*Required action*.
Transcribe the listing below from its opening line up to and including the line that contains "Alike in both"; reproduce nothing else.

*Given information*.
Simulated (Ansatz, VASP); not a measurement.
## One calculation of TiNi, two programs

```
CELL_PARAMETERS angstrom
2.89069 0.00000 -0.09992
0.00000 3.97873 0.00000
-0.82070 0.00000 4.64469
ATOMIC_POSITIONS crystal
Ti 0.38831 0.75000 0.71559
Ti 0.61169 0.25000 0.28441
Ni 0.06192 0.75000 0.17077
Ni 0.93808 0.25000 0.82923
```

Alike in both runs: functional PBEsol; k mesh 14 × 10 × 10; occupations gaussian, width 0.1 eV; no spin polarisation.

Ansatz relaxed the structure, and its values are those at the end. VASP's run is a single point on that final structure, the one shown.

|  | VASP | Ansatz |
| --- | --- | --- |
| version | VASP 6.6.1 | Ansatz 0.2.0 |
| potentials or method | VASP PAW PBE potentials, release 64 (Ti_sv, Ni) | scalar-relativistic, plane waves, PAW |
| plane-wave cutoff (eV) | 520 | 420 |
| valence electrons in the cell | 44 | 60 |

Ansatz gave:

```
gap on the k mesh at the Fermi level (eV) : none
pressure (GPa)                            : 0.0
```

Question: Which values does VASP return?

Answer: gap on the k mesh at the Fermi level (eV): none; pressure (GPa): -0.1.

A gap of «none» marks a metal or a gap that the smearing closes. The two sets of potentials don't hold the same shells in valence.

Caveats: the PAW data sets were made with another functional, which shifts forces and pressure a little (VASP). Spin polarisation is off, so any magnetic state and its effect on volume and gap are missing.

*Your solution*.
Simulated (Ansatz, VASP); not a measurement.
## One calculation of TiNi, two programs

```
CELL_PARAMETERS angstrom
2.89069 0.00000 -0.09992
0.00000 3.97873 0.00000
-0.82070 0.00000 4.64469
ATOMIC_POSITIONS crystal
Ti 0.38831 0.75000 0.71559
Ti 0.61169 0.25000 0.28441
Ni 0.06192 0.75000 0.17077
Ni 0.93808 0.25000 0.82923
```

Alike in both runs: functional PBEsol; k mesh 14 × 10 × 10; occupations gaussian, width 0.1 eV; no spin polarisation.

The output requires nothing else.